Work instruction — Restate word for word the lines of the material below, from the line with "X-ray reflectivity of ZrO₂ / Si" to the line with "Simulated: specular X-ray", both lines included, and no others.

══════
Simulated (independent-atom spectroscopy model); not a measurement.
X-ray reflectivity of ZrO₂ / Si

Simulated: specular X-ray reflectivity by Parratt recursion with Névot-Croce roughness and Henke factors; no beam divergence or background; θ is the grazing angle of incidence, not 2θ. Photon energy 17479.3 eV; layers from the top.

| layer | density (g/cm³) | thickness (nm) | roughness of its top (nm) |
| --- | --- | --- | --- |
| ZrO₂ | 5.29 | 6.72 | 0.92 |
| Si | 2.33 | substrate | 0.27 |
══════

Answer space —
X-ray reflectivity of ZrO₂ / Si

Simulated: specular X-ray reflectivity by Parratt recursion with Névot-Croce roughness and Henke factors; no beam divergence or background; θ is the grazing angle of incidence, not 2θ. Photon energy 17479.3 eV; layers from the top.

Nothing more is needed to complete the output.